## INFORMATION SHOWN
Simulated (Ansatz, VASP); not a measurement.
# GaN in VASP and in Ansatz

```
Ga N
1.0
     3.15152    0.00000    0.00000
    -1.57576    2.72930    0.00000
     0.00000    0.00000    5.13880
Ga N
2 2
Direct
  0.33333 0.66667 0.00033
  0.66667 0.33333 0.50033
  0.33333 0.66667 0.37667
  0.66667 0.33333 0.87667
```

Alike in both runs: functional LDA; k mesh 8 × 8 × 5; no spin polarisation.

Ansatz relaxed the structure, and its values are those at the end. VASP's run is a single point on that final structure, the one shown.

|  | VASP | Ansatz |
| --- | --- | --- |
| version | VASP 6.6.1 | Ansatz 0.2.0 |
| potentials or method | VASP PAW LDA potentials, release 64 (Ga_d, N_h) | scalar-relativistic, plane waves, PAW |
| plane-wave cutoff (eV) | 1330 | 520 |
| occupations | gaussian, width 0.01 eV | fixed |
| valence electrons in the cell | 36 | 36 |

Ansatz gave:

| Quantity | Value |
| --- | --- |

## REQUIREMENT
Restate the entries above, keeping every word intact.

## PROBLEM SOLUTION
Simulated (Ansatz, VASP); not a measurement.
# GaN in VASP and in Ansatz

```
Ga N
1.0
     3.15152    0.00000    0.00000
    -1.57576    2.72930    0.00000
     0.00000    0.00000    5.13880
Ga N
2 2
Direct
  0.33333 0.66667 0.00033
  0.66667 0.33333 0.50033
  0.33333 0.66667 0.37667
  0.66667 0.33333 0.87667
```

Alike in both runs: functional LDA; k mesh 8 × 8 × 5; no spin polarisation.

Ansatz relaxed the structure, and its values are those at the end. VASP's run is a single point on that final structure, the one shown.

|  | VASP | Ansatz |
| --- | --- | --- |
| version | VASP 6.6.1 | Ansatz 0.2.0 |
| potentials or method | VASP PAW LDA potentials, release 64 (Ga_d, N_h) | scalar-relativistic, plane waves, PAW |
| plane-wave cutoff (eV) | 1330 | 520 |
| occupations | gaussian, width 0.01 eV | fixed |
| valence electrons in the cell | 36 | 36 |

Ansatz gave:

| Quantity | Value |
| --- | --- |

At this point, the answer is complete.